[Requirement] What do the lines from the top of the data through the line with "For comparison, the" say? Quote them exactly and include both ends.

※

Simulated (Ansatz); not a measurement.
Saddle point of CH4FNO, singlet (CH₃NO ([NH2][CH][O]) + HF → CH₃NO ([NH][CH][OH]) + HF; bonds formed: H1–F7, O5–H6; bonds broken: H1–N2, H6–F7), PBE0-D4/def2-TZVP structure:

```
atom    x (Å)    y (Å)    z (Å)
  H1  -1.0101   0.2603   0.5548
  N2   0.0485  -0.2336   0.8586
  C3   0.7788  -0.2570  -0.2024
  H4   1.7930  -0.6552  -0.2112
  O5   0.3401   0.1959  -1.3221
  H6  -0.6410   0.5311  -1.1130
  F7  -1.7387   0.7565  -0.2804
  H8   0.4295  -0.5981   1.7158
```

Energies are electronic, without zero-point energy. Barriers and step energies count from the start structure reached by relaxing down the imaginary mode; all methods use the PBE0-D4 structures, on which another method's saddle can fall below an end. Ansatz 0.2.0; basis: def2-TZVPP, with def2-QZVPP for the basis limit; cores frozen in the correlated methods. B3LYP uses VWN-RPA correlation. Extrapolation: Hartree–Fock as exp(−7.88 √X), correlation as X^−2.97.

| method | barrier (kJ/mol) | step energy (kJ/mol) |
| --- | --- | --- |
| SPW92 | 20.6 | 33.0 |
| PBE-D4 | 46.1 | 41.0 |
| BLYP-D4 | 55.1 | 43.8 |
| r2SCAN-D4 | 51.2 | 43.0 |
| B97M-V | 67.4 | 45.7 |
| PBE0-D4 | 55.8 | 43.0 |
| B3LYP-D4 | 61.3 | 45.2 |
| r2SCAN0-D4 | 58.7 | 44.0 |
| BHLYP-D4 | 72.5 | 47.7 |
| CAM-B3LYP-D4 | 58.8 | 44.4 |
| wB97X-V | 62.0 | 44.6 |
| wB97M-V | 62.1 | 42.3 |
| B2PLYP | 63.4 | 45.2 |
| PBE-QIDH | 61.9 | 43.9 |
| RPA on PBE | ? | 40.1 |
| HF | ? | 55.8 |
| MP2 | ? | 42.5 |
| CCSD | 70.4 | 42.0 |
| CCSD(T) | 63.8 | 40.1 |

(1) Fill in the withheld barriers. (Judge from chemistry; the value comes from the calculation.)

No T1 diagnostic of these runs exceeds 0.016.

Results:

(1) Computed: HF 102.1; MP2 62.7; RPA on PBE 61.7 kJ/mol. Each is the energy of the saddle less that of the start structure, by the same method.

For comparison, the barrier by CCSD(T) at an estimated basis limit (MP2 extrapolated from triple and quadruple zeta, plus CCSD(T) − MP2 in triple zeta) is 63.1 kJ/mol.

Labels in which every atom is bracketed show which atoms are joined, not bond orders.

※

[Exercise output]
Simulated (Ansatz); not a measurement.
Saddle point of CH4FNO, singlet (CH₃NO ([NH2][CH][O]) + HF → CH₃NO ([NH][CH][OH]) + HF; bonds formed: H1–F7, O5–H6; bonds broken: H1–N2, H6–F7), PBE0-D4/def2-TZVP structure:

```
atom    x (Å)    y (Å)    z (Å)
  H1  -1.0101   0.2603   0.5548
  N2   0.0485  -0.2336   0.8586
  C3   0.7788  -0.2570  -0.2024
  H4   1.7930  -0.6552  -0.2112
  O5   0.3401   0.1959  -1.3221
  H6  -0.6410   0.5311  -1.1130
  F7  -1.7387   0.7565  -0.2804
  H8   0.4295  -0.5981   1.7158
```

Energies are electronic, without zero-point energy. Barriers and step energies count from the start structure reached by relaxing down the imaginary mode; all methods use the PBE0-D4 structures, on which another method's saddle can fall below an end. Ansatz 0.2.0; basis: def2-TZVPP, with def2-QZVPP for the basis limit; cores frozen in the correlated methods. B3LYP uses VWN-RPA correlation. Extrapolation: Hartree–Fock as exp(−7.88 √X), correlation as X^−2.97.

| method | barrier (kJ/mol) | step energy (kJ/mol) |
| --- | --- | --- |
| SPW92 | 20.6 | 33.0 |
| PBE-D4 | 46.1 | 41.0 |
| BLYP-D4 | 55.1 | 43.8 |
| r2SCAN-D4 | 51.2 | 43.0 |
| B97M-V | 67.4 | 45.7 |
| PBE0-D4 | 55.8 | 43.0 |
| B3LYP-D4 | 61.3 | 45.2 |
| r2SCAN0-D4 | 58.7 | 44.0 |
| BHLYP-D4 | 72.5 | 47.7 |
| CAM-B3LYP-D4 | 58.8 | 44.4 |
| wB97X-V | 62.0 | 44.6 |
| wB97M-V | 62.1 | 42.3 |
| B2PLYP | 63.4 | 45.2 |
| PBE-QIDH | 61.9 | 43.9 |
| RPA on PBE | ? | 40.1 |
| HF | ? | 55.8 |
| MP2 | ? | 42.5 |
| CCSD | 70.4 | 42.0 |
| CCSD(T) | 63.8 | 40.1 |

(1) Fill in the withheld barriers. (Judge from chemistry; the value comes from the calculation.)

No T1 diagnostic of these runs exceeds 0.016.

Results:

(1) Computed: HF 102.1; MP2 62.7; RPA on PBE 61.7 kJ/mol. Each is the energy of the saddle less that of the start structure, by the same method.

For comparison, the barrier by CCSD(T) at an estimated basis limit (MP2 extrapolated from triple and quadruple zeta, plus CCSD(T) − MP2 in triple zeta) is 63.1 kJ/mol.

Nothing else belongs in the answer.